··· DATA FOR ANALYSIS
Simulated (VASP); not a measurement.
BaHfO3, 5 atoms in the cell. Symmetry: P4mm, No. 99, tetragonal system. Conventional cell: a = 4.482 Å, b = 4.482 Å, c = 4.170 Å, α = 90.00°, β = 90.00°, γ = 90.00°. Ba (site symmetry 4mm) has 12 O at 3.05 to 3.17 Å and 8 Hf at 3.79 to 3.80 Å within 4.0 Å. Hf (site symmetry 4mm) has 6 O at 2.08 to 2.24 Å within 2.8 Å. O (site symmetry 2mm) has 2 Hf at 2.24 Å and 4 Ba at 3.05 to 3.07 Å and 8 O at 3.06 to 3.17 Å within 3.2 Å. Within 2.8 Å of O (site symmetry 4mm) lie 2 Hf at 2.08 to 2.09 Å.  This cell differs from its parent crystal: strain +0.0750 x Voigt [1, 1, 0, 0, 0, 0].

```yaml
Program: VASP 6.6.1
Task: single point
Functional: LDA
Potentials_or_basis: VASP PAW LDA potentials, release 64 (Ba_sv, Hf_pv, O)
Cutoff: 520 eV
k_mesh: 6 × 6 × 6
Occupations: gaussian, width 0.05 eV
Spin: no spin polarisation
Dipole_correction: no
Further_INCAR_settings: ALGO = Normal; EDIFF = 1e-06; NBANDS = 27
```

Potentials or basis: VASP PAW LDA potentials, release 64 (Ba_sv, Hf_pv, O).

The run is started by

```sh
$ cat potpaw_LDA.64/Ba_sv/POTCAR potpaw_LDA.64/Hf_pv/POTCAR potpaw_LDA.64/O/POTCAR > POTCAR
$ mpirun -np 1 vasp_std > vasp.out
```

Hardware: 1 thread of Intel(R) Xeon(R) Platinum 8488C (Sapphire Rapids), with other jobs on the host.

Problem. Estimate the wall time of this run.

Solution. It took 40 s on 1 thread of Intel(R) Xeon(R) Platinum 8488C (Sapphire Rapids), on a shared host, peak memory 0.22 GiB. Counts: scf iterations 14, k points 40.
······

Quote the records above from their first line through the line containing "Problem. Estimate the wall time of this run.", both ends included.

Simulated (VASP); not a measurement.
BaHfO3, 5 atoms in the cell. Symmetry: P4mm, No. 99, tetragonal system. Conventional cell: a = 4.482 Å, b = 4.482 Å, c = 4.170 Å, α = 90.00°, β = 90.00°, γ = 90.00°. Ba (site symmetry 4mm) has 12 O at 3.05 to 3.17 Å and 8 Hf at 3.79 to 3.80 Å within 4.0 Å. Hf (site symmetry 4mm) has 6 O at 2.08 to 2.24 Å within 2.8 Å. O (site symmetry 2mm) has 2 Hf at 2.24 Å and 4 Ba at 3.05 to 3.07 Å and 8 O at 3.06 to 3.17 Å within 3.2 Å. Within 2.8 Å of O (site symmetry 4mm) lie 2 Hf at 2.08 to 2.09 Å.  This cell differs from its parent crystal: strain +0.0750 x Voigt [1, 1, 0, 0, 0, 0].

```yaml
Program: VASP 6.6.1
Task: single point
Functional: LDA
Potentials_or_basis: VASP PAW LDA potentials, release 64 (Ba_sv, Hf_pv, O)
Cutoff: 520 eV
k_mesh: 6 × 6 × 6
Occupations: gaussian, width 0.05 eV
Spin: no spin polarisation
Dipole_correction: no
Further_INCAR_settings: ALGO = Normal; EDIFF = 1e-06; NBANDS = 27
```

Potentials or basis: VASP PAW LDA potentials, release 64 (Ba_sv, Hf_pv, O).

The run is started by

```sh
$ cat potpaw_LDA.64/Ba_sv/POTCAR potpaw_LDA.64/Hf_pv/POTCAR potpaw_LDA.64/O/POTCAR > POTCAR
$ mpirun -np 1 vasp_std > vasp.out
```

Hardware: 1 thread of Intel(R) Xeon(R) Platinum 8488C (Sapphire Rapids), with other jobs on the host.

Problem. Estimate the wall time of this run.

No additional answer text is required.